══ Entries shown
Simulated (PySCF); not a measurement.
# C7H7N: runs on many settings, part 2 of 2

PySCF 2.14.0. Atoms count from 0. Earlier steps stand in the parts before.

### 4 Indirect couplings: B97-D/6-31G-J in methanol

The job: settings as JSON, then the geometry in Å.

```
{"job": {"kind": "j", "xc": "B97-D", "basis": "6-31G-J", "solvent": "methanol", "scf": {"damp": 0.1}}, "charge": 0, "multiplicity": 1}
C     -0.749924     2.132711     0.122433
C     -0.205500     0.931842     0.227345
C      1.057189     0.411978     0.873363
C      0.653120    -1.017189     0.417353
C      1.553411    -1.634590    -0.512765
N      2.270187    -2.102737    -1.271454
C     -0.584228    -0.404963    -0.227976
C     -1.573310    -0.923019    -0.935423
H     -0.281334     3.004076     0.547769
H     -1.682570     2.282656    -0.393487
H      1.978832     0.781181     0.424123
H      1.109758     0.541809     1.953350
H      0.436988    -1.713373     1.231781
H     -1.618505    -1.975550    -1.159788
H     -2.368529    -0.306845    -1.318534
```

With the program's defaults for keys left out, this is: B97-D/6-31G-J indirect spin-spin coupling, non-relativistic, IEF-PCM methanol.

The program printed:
════

→ **Requirement**:
Word for word, restate the listing above from its first line to the line with "With the program's", keeping both.

→ **Response area**:
Simulated (PySCF); not a measurement.
# C7H7N: runs on many settings, part 2 of 2

PySCF 2.14.0. Atoms count from 0. Earlier steps stand in the parts before.

### 4 Indirect couplings: B97-D/6-31G-J in methanol

The job: settings as JSON, then the geometry in Å.

```
{"job": {"kind": "j", "xc": "B97-D", "basis": "6-31G-J", "solvent": "methanol", "scf": {"damp": 0.1}}, "charge": 0, "multiplicity": 1}
C     -0.749924     2.132711     0.122433
C     -0.205500     0.931842     0.227345
C      1.057189     0.411978     0.873363
C      0.653120    -1.017189     0.417353
C      1.553411    -1.634590    -0.512765
N      2.270187    -2.102737    -1.271454
C     -0.584228    -0.404963    -0.227976
C     -1.573310    -0.923019    -0.935423
H     -0.281334     3.004076     0.547769
H     -1.682570     2.282656    -0.393487
H      1.978832     0.781181     0.424123
H      1.109758     0.541809     1.953350
H      0.436988    -1.713373     1.231781
H     -1.618505    -1.975550    -1.159788
H     -2.368529    -0.306845    -1.318534
```

With the program's defaults for keys left out, this is: B97-D/6-31G-J indirect spin-spin coupling, non-relativistic, IEF-PCM methanol.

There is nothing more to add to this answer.